#### BRIEF:
Please return the lines below verbatim, beginning at the one that has "## Does relaxation" and stopping after the one that has "Se5 (0.4515, 0.7500, 0.1737)", and add no other lines.

#### SUPPLIED ENTRIES:
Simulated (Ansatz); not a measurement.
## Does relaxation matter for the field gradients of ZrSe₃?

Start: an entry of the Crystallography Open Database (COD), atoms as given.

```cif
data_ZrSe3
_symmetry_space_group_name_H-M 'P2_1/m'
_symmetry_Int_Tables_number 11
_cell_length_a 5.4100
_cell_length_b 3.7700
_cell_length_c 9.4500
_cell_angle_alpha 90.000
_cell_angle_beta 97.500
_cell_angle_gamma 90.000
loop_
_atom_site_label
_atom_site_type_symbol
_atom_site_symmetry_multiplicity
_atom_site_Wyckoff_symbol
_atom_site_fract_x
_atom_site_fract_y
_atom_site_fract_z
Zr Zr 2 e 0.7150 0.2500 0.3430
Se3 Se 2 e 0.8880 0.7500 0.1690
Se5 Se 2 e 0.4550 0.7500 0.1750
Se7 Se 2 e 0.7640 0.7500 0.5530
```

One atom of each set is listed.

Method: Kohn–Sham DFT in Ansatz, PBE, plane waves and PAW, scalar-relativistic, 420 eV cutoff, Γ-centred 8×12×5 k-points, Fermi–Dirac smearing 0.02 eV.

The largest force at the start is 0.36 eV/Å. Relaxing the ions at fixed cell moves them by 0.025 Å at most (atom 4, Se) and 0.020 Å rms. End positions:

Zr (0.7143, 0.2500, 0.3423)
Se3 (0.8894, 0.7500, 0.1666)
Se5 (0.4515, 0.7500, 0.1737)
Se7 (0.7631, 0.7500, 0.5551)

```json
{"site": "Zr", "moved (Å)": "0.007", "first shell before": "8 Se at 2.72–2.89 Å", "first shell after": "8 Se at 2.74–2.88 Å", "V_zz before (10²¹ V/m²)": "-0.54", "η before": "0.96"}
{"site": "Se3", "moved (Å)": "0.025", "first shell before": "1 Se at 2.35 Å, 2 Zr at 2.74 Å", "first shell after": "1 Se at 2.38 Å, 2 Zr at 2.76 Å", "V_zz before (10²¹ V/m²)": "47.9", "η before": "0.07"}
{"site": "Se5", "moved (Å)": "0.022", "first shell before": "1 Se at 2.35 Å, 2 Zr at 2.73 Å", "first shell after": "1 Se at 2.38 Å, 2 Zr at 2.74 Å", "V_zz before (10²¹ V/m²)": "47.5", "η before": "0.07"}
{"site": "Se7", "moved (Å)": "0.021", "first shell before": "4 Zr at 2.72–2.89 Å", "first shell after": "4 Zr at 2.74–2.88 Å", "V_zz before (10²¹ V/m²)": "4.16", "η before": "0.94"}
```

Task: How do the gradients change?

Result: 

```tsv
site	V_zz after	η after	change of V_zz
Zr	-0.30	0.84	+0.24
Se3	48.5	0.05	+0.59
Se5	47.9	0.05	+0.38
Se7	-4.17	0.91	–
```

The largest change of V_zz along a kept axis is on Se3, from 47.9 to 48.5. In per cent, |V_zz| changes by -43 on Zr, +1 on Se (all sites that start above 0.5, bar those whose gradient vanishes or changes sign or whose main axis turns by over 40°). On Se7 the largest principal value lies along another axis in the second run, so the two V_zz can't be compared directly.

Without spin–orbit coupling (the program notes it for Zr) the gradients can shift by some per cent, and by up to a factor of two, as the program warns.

#### EXERCISE ANSWER:
## Does relaxation matter for the field gradients of ZrSe₃?

Start: an entry of the Crystallography Open Database (COD), atoms as given.

```cif
data_ZrSe3
_symmetry_space_group_name_H-M 'P2_1/m'
_symmetry_Int_Tables_number 11
_cell_length_a 5.4100
_cell_length_b 3.7700
_cell_length_c 9.4500
_cell_angle_alpha 90.000
_cell_angle_beta 97.500
_cell_angle_gamma 90.000
loop_
_atom_site_label
_atom_site_type_symbol
_atom_site_symmetry_multiplicity
_atom_site_Wyckoff_symbol
_atom_site_fract_x
_atom_site_fract_y
_atom_site_fract_z
Zr Zr 2 e 0.7150 0.2500 0.3430
Se3 Se 2 e 0.8880 0.7500 0.1690
Se5 Se 2 e 0.4550 0.7500 0.1750
Se7 Se 2 e 0.7640 0.7500 0.5530
```

One atom of each set is listed.

Method: Kohn–Sham DFT in Ansatz, PBE, plane waves and PAW, scalar-relativistic, 420 eV cutoff, Γ-centred 8×12×5 k-points, Fermi–Dirac smearing 0.02 eV.

The largest force at the start is 0.36 eV/Å. Relaxing the ions at fixed cell moves them by 0.025 Å at most (atom 4, Se) and 0.020 Å rms. End positions:

Zr (0.7143, 0.2500, 0.3423)
Se3 (0.8894, 0.7500, 0.1666)
Se5 (0.4515, 0.7500, 0.1737)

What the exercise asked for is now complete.